══════
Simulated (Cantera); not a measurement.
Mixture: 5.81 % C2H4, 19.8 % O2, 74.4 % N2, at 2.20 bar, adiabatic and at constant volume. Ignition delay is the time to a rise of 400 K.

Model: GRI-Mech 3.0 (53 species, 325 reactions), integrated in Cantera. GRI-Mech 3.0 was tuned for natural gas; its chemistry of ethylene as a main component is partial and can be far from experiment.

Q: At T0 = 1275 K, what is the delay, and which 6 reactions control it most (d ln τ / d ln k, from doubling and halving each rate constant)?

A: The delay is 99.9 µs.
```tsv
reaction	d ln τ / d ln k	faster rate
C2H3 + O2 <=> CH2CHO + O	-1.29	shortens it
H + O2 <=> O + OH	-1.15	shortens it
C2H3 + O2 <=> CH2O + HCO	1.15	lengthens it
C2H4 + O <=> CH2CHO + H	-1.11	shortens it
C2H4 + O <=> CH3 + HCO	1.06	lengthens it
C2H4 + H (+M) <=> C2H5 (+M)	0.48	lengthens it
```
══════

Work order: Quote the data above verbatim from its first line to the line that includes "Mixture: 5.81 %", with both boundary lines retained.

Written answer:
Simulated (Cantera); not a measurement.
Mixture: 5.81 % C2H4, 19.8 % O2, 74.4 % N2, at 2.20 bar, adiabatic and at constant volume. Ignition delay is the time to a rise of 400 K.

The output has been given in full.